(Dataset content Opens)

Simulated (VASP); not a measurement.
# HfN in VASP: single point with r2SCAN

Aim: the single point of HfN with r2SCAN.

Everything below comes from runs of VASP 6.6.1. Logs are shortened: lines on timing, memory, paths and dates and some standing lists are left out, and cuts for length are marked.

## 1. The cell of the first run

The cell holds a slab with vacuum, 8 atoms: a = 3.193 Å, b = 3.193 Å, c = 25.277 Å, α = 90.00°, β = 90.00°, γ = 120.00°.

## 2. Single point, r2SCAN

(Dataset content Closes)

> [Activity]
Extract each line of the listing above, copying it word for word.

> [Exercise result]
Simulated (VASP); not a measurement.
# HfN in VASP: single point with r2SCAN

Aim: the single point of HfN with r2SCAN.

Everything below comes from runs of VASP 6.6.1. Logs are shortened: lines on timing, memory, paths and dates and some standing lists are left out, and cuts for length are marked.

## 1. The cell of the first run

The cell holds a slab with vacuum, 8 atoms: a = 3.193 Å, b = 3.193 Å, c = 25.277 Å, α = 90.00°, β = 90.00°, γ = 120.00°.

## 2. Single point, r2SCAN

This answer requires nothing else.